*** Block opens ***
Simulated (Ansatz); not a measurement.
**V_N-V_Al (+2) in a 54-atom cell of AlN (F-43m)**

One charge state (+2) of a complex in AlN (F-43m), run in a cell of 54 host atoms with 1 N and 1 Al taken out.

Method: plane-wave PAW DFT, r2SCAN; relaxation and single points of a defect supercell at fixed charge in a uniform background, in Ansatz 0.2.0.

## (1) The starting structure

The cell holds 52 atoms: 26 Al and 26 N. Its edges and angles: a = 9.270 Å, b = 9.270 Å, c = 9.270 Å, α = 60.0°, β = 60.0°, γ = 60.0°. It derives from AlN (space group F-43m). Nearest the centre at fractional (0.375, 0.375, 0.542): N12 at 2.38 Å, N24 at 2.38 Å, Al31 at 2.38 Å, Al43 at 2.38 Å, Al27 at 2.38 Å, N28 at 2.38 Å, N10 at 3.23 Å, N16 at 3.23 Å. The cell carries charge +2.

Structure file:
*** Block closes ***

> _WORK REQUEST_:
Would you please copy every line of the data exactly?

> _ANSWER AREA_:
Simulated (Ansatz); not a measurement.
**V_N-V_Al (+2) in a 54-atom cell of AlN (F-43m)**

One charge state (+2) of a complex in AlN (F-43m), run in a cell of 54 host atoms with 1 N and 1 Al taken out.

Method: plane-wave PAW DFT, r2SCAN; relaxation and single points of a defect supercell at fixed charge in a uniform background, in Ansatz 0.2.0.

## (1) The starting structure

The cell holds 52 atoms: 26 Al and 26 N. Its edges and angles: a = 9.270 Å, b = 9.270 Å, c = 9.270 Å, α = 60.0°, β = 60.0°, γ = 60.0°. It derives from AlN (space group F-43m). Nearest the centre at fractional (0.375, 0.375, 0.542): N12 at 2.38 Å, N24 at 2.38 Å, Al31 at 2.38 Å, Al43 at 2.38 Å, Al27 at 2.38 Å, N28 at 2.38 Å, N10 at 3.23 Å, N16 at 3.23 Å. The cell carries charge +2.

Structure file:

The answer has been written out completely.